REQUIREMENT: Write out the entries below exactly. End with the line that contains "Q: Some entries are withheld; supply them.".

SUPPLIED MATERIAL:
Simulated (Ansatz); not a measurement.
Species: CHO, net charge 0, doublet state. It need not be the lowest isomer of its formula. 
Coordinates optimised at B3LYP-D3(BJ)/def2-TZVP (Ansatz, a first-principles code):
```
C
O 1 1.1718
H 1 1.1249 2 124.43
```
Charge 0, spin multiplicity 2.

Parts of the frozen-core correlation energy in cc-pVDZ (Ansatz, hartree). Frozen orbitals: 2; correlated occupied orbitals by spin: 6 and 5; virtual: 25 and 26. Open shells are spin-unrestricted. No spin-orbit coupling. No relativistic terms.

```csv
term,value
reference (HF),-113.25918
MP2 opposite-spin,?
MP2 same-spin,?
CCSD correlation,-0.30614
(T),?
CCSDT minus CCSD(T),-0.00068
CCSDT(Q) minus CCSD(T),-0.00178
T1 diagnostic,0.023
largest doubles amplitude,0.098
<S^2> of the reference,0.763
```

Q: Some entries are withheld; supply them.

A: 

WRITTEN SOLUTION:
Simulated (Ansatz); not a measurement.
Species: CHO, net charge 0, doublet state. It need not be the lowest isomer of its formula. 
Coordinates optimised at B3LYP-D3(BJ)/def2-TZVP (Ansatz, a first-principles code):
```
C
O 1 1.1718
H 1 1.1249 2 124.43
```
Charge 0, spin multiplicity 2.

Parts of the frozen-core correlation energy in cc-pVDZ (Ansatz, hartree). Frozen orbitals: 2; correlated occupied orbitals by spin: 6 and 5; virtual: 25 and 26. Open shells are spin-unrestricted. No spin-orbit coupling. No relativistic terms.

```csv
term,value
reference (HF),-113.25918
MP2 opposite-spin,?
MP2 same-spin,?
CCSD correlation,-0.30614
(T),?
CCSDT minus CCSD(T),-0.00068
CCSDT(Q) minus CCSD(T),-0.00178
T1 diagnostic,0.023
largest doubles amplitude,0.098
<S^2> of the reference,0.763
```

Q: Some entries are withheld; supply them.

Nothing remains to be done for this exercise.